● **ACTION ITEM**
Looking at the listing below, retype exactly the lines starting at the one containing "correction | no |" and ending at the one containing "One way to write", both included, and nothing else.

● **STORED DATA**
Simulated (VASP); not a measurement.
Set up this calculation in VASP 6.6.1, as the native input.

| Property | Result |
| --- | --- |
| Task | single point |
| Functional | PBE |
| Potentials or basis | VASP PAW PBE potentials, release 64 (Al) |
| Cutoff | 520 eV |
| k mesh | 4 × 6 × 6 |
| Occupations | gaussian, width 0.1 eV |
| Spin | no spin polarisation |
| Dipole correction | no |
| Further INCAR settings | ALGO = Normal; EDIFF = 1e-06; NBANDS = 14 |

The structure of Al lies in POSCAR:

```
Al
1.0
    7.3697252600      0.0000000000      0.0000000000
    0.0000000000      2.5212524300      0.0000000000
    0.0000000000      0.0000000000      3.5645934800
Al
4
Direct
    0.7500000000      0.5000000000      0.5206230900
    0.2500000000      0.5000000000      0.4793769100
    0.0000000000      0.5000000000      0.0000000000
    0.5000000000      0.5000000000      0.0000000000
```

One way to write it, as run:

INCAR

● **ANSWER SPACE**
| Dipole correction | no |
| Further INCAR settings | ALGO = Normal; EDIFF = 1e-06; NBANDS = 14 |

The structure of Al lies in POSCAR:

```
Al
1.0
    7.3697252600      0.0000000000      0.0000000000
    0.0000000000      2.5212524300      0.0000000000
    0.0000000000      0.0000000000      3.5645934800
Al
4
Direct
    0.7500000000      0.5000000000      0.5206230900
    0.2500000000      0.5000000000      0.4793769100
    0.0000000000      0.5000000000      0.0000000000
    0.5000000000      0.5000000000      0.0000000000
```

One way to write it, as run:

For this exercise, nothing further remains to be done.